BEGIN

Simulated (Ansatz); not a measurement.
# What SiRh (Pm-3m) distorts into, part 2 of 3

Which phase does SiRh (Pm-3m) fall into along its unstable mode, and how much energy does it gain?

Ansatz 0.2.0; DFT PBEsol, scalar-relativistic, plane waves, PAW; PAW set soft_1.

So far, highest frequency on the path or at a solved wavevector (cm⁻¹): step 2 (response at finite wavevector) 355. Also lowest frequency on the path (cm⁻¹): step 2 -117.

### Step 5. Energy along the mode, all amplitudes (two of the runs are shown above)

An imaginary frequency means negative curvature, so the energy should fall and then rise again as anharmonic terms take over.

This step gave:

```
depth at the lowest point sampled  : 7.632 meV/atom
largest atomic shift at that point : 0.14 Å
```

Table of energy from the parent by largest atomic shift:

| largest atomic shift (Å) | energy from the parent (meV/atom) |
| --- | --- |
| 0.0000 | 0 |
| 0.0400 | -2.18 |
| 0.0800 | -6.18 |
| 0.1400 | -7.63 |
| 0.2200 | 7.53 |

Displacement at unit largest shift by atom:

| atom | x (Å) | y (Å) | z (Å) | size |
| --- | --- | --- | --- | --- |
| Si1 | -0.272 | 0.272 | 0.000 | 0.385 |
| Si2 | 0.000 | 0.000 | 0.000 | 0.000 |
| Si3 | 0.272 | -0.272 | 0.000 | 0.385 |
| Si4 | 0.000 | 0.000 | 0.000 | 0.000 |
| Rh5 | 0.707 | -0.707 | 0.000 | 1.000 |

END

> Requirement:
Please give the full set of data again exactly.

> Your solution:
Simulated (Ansatz); not a measurement.
# What SiRh (Pm-3m) distorts into, part 2 of 3

Which phase does SiRh (Pm-3m) fall into along its unstable mode, and how much energy does it gain?

Ansatz 0.2.0; DFT PBEsol, scalar-relativistic, plane waves, PAW; PAW set soft_1.

So far, highest frequency on the path or at a solved wavevector (cm⁻¹): step 2 (response at finite wavevector) 355. Also lowest frequency on the path (cm⁻¹): step 2 -117.

### Step 5. Energy along the mode, all amplitudes (two of the runs are shown above)

An imaginary frequency means negative curvature, so the energy should fall and then rise again as anharmonic terms take over.

This step gave:

```
depth at the lowest point sampled  : 7.632 meV/atom
largest atomic shift at that point : 0.14 Å
```

Table of energy from the parent by largest atomic shift:

| largest atomic shift (Å) | energy from the parent (meV/atom) |
| --- | --- |
| 0.0000 | 0 |
| 0.0400 | -2.18 |
| 0.0800 | -6.18 |
| 0.1400 | -7.63 |
| 0.2200 | 7.53 |

Displacement at unit largest shift by atom:

| atom | x (Å) | y (Å) | z (Å) | size |
| --- | --- | --- | --- | --- |
| Si1 | -0.272 | 0.272 | 0.000 | 0.385 |
| Si2 | 0.000 | 0.000 | 0.000 | 0.000 |
| Si3 | 0.272 | -0.272 | 0.000 | 0.385 |
| Si4 | 0.000 | 0.000 | 0.000 | 0.000 |
| Rh5 | 0.707 | -0.707 | 0.000 | 1.000 |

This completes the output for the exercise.